#####

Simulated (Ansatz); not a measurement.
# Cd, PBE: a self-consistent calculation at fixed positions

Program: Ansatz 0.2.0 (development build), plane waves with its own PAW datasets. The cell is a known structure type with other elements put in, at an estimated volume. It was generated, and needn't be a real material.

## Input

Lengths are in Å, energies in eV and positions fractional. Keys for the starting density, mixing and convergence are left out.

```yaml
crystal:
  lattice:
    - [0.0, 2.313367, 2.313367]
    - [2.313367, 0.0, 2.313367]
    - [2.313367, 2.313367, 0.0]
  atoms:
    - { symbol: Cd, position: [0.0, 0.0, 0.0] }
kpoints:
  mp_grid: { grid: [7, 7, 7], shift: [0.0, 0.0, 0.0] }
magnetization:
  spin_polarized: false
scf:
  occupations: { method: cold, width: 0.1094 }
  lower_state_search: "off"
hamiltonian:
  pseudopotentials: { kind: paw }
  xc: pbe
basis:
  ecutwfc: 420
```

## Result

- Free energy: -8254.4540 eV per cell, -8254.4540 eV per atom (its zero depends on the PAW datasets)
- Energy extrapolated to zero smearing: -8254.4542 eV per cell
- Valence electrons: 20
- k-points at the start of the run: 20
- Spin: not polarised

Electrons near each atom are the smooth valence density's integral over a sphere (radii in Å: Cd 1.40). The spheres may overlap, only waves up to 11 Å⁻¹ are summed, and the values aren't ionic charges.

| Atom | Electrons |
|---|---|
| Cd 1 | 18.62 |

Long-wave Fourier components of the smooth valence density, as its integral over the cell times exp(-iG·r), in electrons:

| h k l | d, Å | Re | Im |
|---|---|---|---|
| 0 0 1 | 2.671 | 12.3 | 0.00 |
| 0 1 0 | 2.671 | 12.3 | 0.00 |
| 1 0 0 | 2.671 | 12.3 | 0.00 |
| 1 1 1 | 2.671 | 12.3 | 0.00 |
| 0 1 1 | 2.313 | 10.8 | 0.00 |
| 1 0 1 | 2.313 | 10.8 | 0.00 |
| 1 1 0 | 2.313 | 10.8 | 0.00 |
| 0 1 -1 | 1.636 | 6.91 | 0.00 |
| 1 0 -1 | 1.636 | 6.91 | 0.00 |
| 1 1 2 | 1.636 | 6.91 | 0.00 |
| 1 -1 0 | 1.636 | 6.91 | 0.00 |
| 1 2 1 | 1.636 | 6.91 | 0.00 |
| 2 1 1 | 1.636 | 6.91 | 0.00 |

#####

▸ Work request: Both the first line of the records above and the line containing "0 | 2.313 | 10.8 | 0.00 |" are to be transcribed exactly, together with every line between them, and nothing else.

▸ Answer space:
Simulated (Ansatz); not a measurement.
# Cd, PBE: a self-consistent calculation at fixed positions

Program: Ansatz 0.2.0 (development build), plane waves with its own PAW datasets. The cell is a known structure type with other elements put in, at an estimated volume. It was generated, and needn't be a real material.

## Input

Lengths are in Å, energies in eV and positions fractional. Keys for the starting density, mixing and convergence are left out.

```yaml
crystal:
  lattice:
    - [0.0, 2.313367, 2.313367]
    - [2.313367, 0.0, 2.313367]
    - [2.313367, 2.313367, 0.0]
  atoms:
    - { symbol: Cd, position: [0.0, 0.0, 0.0] }
kpoints:
  mp_grid: { grid: [7, 7, 7], shift: [0.0, 0.0, 0.0] }
magnetization:
  spin_polarized: false
scf:
  occupations: { method: cold, width: 0.1094 }
  lower_state_search: "off"
hamiltonian:
  pseudopotentials: { kind: paw }
  xc: pbe
basis:
  ecutwfc: 420
```

## Result

- Free energy: -8254.4540 eV per cell, -8254.4540 eV per atom (its zero depends on the PAW datasets)
- Energy extrapolated to zero smearing: -8254.4542 eV per cell
- Valence electrons: 20
- k-points at the start of the run: 20
- Spin: not polarised

Electrons near each atom are the smooth valence density's integral over a sphere (radii in Å: Cd 1.40). The spheres may overlap, only waves up to 11 Å⁻¹ are summed, and the values aren't ionic charges.

| Atom | Electrons |
|---|---|
| Cd 1 | 18.62 |

Long-wave Fourier components of the smooth valence density, as its integral over the cell times exp(-iG·r), in electrons:

| h k l | d, Å | Re | Im |
|---|---|---|---|
| 0 0 1 | 2.671 | 12.3 | 0.00 |
| 0 1 0 | 2.671 | 12.3 | 0.00 |
| 1 0 0 | 2.671 | 12.3 | 0.00 |
| 1 1 1 | 2.671 | 12.3 | 0.00 |
| 0 1 1 | 2.313 | 10.8 | 0.00 |
| 1 0 1 | 2.313 | 10.8 | 0.00 |
| 1 1 0 | 2.313 | 10.8 | 0.00 |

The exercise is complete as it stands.